Work instruction
Would you write the data out once more, exactly as it is?

*** Entries provided ***
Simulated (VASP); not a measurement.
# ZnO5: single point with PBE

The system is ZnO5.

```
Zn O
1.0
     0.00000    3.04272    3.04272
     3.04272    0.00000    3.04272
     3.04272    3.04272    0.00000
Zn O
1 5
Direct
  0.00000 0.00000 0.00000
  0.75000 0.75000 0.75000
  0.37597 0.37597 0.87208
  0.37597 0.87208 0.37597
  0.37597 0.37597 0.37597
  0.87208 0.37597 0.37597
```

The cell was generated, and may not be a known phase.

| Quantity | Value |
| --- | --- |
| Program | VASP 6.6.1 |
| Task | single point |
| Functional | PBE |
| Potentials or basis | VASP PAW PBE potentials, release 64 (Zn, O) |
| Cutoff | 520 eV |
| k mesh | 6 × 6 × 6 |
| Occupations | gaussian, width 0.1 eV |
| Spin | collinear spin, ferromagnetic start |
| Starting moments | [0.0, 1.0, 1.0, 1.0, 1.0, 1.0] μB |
*** End of Entries provided ***

Task solution
Simulated (VASP); not a measurement.
# ZnO5: single point with PBE

The system is ZnO5.

```
Zn O
1.0
     0.00000    3.04272    3.04272
     3.04272    0.00000    3.04272
     3.04272    3.04272    0.00000
Zn O
1 5
Direct
  0.00000 0.00000 0.00000
  0.75000 0.75000 0.75000
  0.37597 0.37597 0.87208
  0.37597 0.87208 0.37597
  0.37597 0.37597 0.37597
  0.87208 0.37597 0.37597
```

The cell was generated, and may not be a known phase.

| Quantity | Value |
| --- | --- |
| Program | VASP 6.6.1 |
| Task | single point |
| Functional | PBE |
| Potentials or basis | VASP PAW PBE potentials, release 64 (Zn, O) |
| Cutoff | 520 eV |
| k mesh | 6 × 6 × 6 |
| Occupations | gaussian, width 0.1 eV |
| Spin | collinear spin, ferromagnetic start |
| Starting moments | [0.0, 1.0, 1.0, 1.0, 1.0, 1.0] μB |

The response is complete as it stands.